____________
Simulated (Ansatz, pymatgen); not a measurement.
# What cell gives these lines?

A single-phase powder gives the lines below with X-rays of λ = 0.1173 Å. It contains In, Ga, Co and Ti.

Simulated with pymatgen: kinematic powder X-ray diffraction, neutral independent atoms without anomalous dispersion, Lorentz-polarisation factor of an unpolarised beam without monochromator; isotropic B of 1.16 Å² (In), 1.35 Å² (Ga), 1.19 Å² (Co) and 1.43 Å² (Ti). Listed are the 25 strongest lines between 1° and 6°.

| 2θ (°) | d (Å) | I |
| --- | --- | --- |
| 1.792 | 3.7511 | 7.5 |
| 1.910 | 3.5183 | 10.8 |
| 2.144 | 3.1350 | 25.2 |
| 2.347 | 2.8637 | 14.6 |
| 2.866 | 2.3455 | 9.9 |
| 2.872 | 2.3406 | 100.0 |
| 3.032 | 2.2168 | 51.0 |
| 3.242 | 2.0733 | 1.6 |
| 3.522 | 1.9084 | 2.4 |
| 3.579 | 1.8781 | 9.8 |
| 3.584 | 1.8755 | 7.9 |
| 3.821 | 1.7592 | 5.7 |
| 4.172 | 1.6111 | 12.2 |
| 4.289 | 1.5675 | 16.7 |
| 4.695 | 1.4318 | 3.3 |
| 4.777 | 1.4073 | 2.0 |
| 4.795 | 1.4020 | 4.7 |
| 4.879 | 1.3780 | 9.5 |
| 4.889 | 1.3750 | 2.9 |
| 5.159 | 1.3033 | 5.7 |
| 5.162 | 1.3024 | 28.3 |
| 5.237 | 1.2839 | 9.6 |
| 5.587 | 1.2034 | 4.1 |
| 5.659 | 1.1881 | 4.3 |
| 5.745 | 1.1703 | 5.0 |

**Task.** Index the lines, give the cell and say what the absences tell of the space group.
____________

**ACTIVITY:** Would you please repeat exactly the lines above, starting at the line with "2.8637 | 14.6 |" and stopping at the line with "1.3033 | 5.7 |", both included?

**RESPONSE AREA:**
| 2.347 | 2.8637 | 14.6 |
| 2.866 | 2.3455 | 9.9 |
| 2.872 | 2.3406 | 100.0 |
| 3.032 | 2.2168 | 51.0 |
| 3.242 | 2.0733 | 1.6 |
| 3.522 | 1.9084 | 2.4 |
| 3.579 | 1.8781 | 9.8 |
| 3.584 | 1.8755 | 7.9 |
| 3.821 | 1.7592 | 5.7 |
| 4.172 | 1.6111 | 12.2 |
| 4.289 | 1.5675 | 16.7 |
| 4.695 | 1.4318 | 3.3 |
| 4.777 | 1.4073 | 2.0 |
| 4.795 | 1.4020 | 4.7 |
| 4.879 | 1.3780 | 9.5 |
| 4.889 | 1.3750 | 2.9 |
| 5.159 | 1.3033 | 5.7 |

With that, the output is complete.